Required action:
Word for word, please restate the lines from the beginning of the data through the line in which "Where does Ga3Mo" appears.

Excerpted records:
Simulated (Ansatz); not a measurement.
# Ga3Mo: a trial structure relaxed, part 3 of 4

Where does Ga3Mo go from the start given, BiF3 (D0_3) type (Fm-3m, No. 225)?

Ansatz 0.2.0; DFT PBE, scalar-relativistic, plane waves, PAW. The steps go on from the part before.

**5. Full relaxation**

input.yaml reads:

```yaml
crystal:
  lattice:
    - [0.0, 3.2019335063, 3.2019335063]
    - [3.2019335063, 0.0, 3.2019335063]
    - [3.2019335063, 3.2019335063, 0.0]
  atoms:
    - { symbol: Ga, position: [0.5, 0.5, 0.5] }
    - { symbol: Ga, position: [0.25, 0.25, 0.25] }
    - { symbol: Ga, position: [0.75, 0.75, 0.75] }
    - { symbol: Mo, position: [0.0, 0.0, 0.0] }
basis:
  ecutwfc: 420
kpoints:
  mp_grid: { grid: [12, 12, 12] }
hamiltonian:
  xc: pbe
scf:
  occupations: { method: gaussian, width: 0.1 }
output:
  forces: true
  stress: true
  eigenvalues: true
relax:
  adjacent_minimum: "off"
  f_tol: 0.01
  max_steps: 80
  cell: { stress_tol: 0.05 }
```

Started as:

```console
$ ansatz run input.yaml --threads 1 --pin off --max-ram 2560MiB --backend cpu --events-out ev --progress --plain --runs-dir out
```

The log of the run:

Written answer:
Simulated (Ansatz); not a measurement.
# Ga3Mo: a trial structure relaxed, part 3 of 4

Where does Ga3Mo go from the start given, BiF3 (D0_3) type (Fm-3m, No. 225)?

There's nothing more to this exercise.